* _Work instruction_: Return each line of the material below exactly. Begin at the first and end on the line with "## (1) Starting point".

* _Data for analysis_:
—————
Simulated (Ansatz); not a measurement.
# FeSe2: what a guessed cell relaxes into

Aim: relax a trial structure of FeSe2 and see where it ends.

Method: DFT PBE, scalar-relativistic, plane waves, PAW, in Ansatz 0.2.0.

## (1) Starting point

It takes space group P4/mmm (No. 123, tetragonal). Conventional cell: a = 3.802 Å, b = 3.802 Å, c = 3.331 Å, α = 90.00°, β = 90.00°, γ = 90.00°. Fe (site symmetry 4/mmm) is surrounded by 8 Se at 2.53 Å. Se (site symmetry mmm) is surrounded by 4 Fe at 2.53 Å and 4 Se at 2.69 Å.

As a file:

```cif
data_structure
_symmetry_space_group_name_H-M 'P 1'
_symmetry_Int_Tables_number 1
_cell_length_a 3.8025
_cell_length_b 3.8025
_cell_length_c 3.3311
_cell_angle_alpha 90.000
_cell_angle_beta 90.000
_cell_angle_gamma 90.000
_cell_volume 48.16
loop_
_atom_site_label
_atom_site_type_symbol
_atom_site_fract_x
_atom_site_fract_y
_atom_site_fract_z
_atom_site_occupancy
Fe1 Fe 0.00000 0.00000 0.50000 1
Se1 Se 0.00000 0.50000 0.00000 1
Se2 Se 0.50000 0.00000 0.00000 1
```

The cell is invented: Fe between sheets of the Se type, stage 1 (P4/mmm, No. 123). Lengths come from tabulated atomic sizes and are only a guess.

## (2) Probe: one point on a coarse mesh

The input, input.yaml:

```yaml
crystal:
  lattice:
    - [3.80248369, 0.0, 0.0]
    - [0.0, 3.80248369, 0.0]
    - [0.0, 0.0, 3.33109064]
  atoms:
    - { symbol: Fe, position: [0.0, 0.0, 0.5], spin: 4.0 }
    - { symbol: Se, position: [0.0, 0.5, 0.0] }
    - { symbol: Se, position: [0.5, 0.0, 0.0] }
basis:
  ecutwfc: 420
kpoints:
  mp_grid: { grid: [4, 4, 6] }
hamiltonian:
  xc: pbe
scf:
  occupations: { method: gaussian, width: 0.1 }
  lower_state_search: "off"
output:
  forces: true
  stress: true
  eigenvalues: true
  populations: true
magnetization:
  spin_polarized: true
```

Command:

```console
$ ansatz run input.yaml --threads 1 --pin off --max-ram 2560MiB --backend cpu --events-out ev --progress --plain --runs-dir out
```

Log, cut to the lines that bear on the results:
—————

* _Solution_:
Simulated (Ansatz); not a measurement.
# FeSe2: what a guessed cell relaxes into

Aim: relax a trial structure of FeSe2 and see where it ends.

Method: DFT PBE, scalar-relativistic, plane waves, PAW, in Ansatz 0.2.0.

## (1) Starting point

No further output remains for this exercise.